§ Work request
Extract all records. Keep each one exact.

§ Record excerpts

--------------------

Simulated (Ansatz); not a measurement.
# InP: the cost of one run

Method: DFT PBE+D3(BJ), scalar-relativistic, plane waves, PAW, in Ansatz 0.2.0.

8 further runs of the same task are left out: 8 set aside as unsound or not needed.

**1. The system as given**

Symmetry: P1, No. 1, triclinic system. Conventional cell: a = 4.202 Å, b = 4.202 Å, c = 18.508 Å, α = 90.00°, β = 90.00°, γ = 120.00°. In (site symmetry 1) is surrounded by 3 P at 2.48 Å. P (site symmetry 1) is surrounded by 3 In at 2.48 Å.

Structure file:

--------------------

§ Written solution
Simulated (Ansatz); not a measurement.
# InP: the cost of one run

Method: DFT PBE+D3(BJ), scalar-relativistic, plane waves, PAW, in Ansatz 0.2.0.

8 further runs of the same task are left out: 8 set aside as unsound or not needed.

**1. The system as given**

Symmetry: P1, No. 1, triclinic system. Conventional cell: a = 4.202 Å, b = 4.202 Å, c = 18.508 Å, α = 90.00°, β = 90.00°, γ = 120.00°. In (site symmetry 1) is surrounded by 3 P at 2.48 Å. P (site symmetry 1) is surrounded by 3 In at 2.48 Å.

Structure file:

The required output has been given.